BEGIN INFORMATION PROVIDED
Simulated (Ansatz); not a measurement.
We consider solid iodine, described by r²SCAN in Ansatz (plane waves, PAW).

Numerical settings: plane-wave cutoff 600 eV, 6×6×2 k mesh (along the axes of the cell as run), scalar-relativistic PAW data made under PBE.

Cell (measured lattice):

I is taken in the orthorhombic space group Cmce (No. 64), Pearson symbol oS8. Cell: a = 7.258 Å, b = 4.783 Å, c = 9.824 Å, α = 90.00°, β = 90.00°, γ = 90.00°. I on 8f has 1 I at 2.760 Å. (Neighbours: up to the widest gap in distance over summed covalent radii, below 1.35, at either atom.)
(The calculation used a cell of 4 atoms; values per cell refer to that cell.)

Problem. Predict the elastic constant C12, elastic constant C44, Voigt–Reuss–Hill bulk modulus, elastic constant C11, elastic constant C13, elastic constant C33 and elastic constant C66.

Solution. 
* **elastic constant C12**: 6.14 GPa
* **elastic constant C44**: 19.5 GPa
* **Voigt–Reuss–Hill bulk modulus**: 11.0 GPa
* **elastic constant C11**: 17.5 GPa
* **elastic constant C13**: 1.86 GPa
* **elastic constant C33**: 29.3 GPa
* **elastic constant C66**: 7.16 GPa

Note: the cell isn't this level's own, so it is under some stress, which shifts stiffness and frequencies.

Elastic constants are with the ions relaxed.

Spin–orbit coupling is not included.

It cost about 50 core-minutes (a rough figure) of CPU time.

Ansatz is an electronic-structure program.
END INFORMATION PROVIDED

ASSIGNMENT — Reproduce only what lies between the start of the listing above and the end of the line containing "Elastic constants are with the ions relaxed.", keeping every line exact.

TASK RESULT —
Simulated (Ansatz); not a measurement.
We consider solid iodine, described by r²SCAN in Ansatz (plane waves, PAW).

Numerical settings: plane-wave cutoff 600 eV, 6×6×2 k mesh (along the axes of the cell as run), scalar-relativistic PAW data made under PBE.

Cell (measured lattice):

I is taken in the orthorhombic space group Cmce (No. 64), Pearson symbol oS8. Cell: a = 7.258 Å, b = 4.783 Å, c = 9.824 Å, α = 90.00°, β = 90.00°, γ = 90.00°. I on 8f has 1 I at 2.760 Å. (Neighbours: up to the widest gap in distance over summed covalent radii, below 1.35, at either atom.)
(The calculation used a cell of 4 atoms; values per cell refer to that cell.)

Problem. Predict the elastic constant C12, elastic constant C44, Voigt–Reuss–Hill bulk modulus, elastic constant C11, elastic constant C13, elastic constant C33 and elastic constant C66.

Solution. 
* **elastic constant C12**: 6.14 GPa
* **elastic constant C44**: 19.5 GPa
* **Voigt–Reuss–Hill bulk modulus**: 11.0 GPa
* **elastic constant C11**: 17.5 GPa
* **elastic constant C13**: 1.86 GPa
* **elastic constant C33**: 29.3 GPa
* **elastic constant C66**: 7.16 GPa

Note: the cell isn't this level's own, so it is under some stress, which shifts stiffness and frequencies.

Elastic constants are with the ions relaxed.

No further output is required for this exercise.